Repeat exactly the lines from the start of the records below through the line that contains "## 2. Relaxing the slab", including both.

------------------------------

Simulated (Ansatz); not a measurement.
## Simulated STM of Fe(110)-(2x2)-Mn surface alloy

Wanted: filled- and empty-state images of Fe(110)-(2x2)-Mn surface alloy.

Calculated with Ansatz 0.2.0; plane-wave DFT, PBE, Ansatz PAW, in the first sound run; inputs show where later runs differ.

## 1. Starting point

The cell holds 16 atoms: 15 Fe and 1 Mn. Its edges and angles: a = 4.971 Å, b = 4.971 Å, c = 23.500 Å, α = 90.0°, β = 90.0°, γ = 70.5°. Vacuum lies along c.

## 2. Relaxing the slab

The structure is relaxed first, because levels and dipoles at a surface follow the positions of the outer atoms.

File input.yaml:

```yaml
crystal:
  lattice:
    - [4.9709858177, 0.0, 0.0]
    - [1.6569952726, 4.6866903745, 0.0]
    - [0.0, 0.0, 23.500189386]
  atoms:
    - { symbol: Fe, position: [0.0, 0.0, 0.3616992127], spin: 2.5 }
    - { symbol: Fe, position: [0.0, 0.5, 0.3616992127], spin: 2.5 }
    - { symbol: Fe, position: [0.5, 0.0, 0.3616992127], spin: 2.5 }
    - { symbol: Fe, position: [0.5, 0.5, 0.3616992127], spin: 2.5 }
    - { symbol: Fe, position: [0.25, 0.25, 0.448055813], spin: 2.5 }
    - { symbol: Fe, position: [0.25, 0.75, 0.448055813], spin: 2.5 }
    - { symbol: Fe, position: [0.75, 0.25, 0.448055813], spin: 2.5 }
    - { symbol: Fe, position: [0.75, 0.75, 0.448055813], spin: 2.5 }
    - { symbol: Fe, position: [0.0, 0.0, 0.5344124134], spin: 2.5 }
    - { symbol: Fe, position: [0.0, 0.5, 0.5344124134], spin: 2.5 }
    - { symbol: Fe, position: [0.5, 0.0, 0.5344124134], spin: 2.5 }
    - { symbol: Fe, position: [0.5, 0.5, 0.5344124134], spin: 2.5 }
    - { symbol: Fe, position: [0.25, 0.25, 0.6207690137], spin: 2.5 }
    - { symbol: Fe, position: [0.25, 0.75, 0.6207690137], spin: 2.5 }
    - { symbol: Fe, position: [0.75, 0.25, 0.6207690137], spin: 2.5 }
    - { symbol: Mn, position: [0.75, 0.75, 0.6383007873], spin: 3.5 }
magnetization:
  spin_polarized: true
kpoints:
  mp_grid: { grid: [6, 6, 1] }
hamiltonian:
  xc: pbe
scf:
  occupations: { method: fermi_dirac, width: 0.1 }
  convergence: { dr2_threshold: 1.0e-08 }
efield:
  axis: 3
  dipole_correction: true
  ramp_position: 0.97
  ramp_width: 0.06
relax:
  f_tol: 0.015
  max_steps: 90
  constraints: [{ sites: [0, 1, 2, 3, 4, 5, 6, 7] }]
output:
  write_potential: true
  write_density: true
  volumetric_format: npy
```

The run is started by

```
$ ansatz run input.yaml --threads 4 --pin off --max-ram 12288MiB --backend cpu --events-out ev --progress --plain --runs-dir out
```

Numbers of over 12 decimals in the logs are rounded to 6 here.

------------------------------

- **TASK SOLUTION**:
Simulated (Ansatz); not a measurement.
## Simulated STM of Fe(110)-(2x2)-Mn surface alloy

Wanted: filled- and empty-state images of Fe(110)-(2x2)-Mn surface alloy.

Calculated with Ansatz 0.2.0; plane-wave DFT, PBE, Ansatz PAW, in the first sound run; inputs show where later runs differ.

## 1. Starting point

The cell holds 16 atoms: 15 Fe and 1 Mn. Its edges and angles: a = 4.971 Å, b = 4.971 Å, c = 23.500 Å, α = 90.0°, β = 90.0°, γ = 70.5°. Vacuum lies along c.

## 2. Relaxing the slab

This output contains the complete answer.